**WORK REQUEST:**
Each line of the listing below, from the very first to the one that contains "Method of run", is to be retyped exactly as it stands.

+ + + + +

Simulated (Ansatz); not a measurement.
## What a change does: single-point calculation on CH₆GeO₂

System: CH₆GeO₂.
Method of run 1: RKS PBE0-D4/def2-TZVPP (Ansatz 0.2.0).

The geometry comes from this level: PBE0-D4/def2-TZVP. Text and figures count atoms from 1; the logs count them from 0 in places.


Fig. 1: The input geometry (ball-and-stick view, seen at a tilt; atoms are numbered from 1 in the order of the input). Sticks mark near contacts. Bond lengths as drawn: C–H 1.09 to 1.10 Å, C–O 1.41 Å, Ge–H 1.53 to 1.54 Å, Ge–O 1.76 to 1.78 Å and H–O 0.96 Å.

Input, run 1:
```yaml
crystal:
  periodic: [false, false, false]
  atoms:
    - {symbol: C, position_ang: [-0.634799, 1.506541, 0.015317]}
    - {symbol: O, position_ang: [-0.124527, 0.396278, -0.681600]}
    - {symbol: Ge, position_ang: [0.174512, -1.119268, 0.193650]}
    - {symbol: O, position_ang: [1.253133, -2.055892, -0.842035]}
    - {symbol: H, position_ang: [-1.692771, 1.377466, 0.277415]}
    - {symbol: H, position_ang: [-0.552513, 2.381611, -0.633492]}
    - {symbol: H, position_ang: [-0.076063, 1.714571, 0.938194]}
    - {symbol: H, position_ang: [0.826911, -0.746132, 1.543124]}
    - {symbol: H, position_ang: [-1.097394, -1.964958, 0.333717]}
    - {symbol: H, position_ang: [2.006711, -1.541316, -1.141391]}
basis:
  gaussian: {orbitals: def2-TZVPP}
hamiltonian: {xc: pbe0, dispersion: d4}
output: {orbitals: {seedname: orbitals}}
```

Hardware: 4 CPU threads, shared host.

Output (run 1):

+ + + + +

**ANSWER SECTION:**
Simulated (Ansatz); not a measurement.
## What a change does: single-point calculation on CH₆GeO₂

System: CH₆GeO₂.
Method of run 1: RKS PBE0-D4/def2-TZVPP (Ansatz 0.2.0).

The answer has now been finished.